* **Work task**:
Print each record below word for word.

* **Data for review**:
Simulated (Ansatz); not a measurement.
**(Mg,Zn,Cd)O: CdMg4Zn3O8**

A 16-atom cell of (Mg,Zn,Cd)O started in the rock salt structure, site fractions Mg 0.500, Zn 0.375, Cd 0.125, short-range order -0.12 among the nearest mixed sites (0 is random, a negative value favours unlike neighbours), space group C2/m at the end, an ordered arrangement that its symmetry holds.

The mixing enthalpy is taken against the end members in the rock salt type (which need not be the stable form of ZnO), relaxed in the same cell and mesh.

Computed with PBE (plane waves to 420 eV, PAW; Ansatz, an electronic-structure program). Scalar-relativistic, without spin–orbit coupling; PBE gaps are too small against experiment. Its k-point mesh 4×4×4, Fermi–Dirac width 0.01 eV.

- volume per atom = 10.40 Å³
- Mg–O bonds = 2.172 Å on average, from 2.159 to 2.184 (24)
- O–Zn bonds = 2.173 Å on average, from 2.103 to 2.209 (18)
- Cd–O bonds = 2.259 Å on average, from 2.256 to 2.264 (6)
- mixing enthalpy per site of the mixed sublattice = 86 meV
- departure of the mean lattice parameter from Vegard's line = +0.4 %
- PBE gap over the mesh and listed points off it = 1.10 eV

* **Response area**:
Simulated (Ansatz); not a measurement.
**(Mg,Zn,Cd)O: CdMg4Zn3O8**

A 16-atom cell of (Mg,Zn,Cd)O started in the rock salt structure, site fractions Mg 0.500, Zn 0.375, Cd 0.125, short-range order -0.12 among the nearest mixed sites (0 is random, a negative value favours unlike neighbours), space group C2/m at the end, an ordered arrangement that its symmetry holds.

The mixing enthalpy is taken against the end members in the rock salt type (which need not be the stable form of ZnO), relaxed in the same cell and mesh.

Computed with PBE (plane waves to 420 eV, PAW; Ansatz, an electronic-structure program). Scalar-relativistic, without spin–orbit coupling; PBE gaps are too small against experiment. Its k-point mesh 4×4×4, Fermi–Dirac width 0.01 eV.

- volume per atom = 10.40 Å³
- Mg–O bonds = 2.172 Å on average, from 2.159 to 2.184 (24)
- O–Zn bonds = 2.173 Å on average, from 2.103 to 2.209 (18)
- Cd–O bonds = 2.259 Å on average, from 2.256 to 2.264 (6)
- mixing enthalpy per site of the mixed sublattice = 86 meV
- departure of the mean lattice parameter from Vegard's line = +0.4 %
- PBE gap over the mesh and listed points off it = 1.10 eV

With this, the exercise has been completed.